* _Data section_:
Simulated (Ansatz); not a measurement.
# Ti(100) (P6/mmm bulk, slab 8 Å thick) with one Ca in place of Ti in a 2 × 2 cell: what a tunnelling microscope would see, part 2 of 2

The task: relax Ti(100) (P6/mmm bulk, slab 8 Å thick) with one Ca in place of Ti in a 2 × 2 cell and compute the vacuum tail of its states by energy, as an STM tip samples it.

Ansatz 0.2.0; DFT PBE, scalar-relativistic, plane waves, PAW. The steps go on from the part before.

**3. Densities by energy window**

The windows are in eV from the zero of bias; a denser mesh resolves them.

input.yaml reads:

* _Work instruction_: Go to the line in the material above that contains "The task: relax" and copy exactly from there through the line that contains "by energy window**", stopping after it.

* _Exercise output_:
The task: relax Ti(100) (P6/mmm bulk, slab 8 Å thick) with one Ca in place of Ti in a 2 × 2 cell and compute the vacuum tail of its states by energy, as an STM tip samples it.

Ansatz 0.2.0; DFT PBE, scalar-relativistic, plane waves, PAW. The steps go on from the part before.

**3. Densities by energy window**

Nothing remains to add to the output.